### Work instruction
Give again, word for word, each line below starting at the one that contains "# MgS (Imm2) in VASP: a series of runs" and ending at the one that contains "### 1 The cell of the first run".

++++ Provided material

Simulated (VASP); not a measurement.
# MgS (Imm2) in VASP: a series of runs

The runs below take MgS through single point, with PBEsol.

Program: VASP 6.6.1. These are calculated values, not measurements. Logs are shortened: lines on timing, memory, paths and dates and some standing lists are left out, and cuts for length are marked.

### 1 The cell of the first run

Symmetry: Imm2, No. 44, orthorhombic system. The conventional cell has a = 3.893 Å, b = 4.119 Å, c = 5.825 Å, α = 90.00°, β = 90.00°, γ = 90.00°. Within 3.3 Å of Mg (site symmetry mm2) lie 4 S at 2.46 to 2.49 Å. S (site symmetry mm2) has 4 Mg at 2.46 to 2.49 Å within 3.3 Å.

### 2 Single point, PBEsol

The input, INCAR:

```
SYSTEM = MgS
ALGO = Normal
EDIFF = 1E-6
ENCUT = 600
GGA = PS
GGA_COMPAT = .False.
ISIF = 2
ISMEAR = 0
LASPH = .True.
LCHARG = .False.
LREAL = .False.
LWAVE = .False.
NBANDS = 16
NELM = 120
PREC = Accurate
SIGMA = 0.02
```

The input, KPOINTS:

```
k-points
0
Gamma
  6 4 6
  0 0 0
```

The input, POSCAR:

++++++++

### Answer space
# MgS (Imm2) in VASP: a series of runs

The runs below take MgS through single point, with PBEsol.

Program: VASP 6.6.1. These are calculated values, not measurements. Logs are shortened: lines on timing, memory, paths and dates and some standing lists are left out, and cuts for length are marked.

### 1 The cell of the first run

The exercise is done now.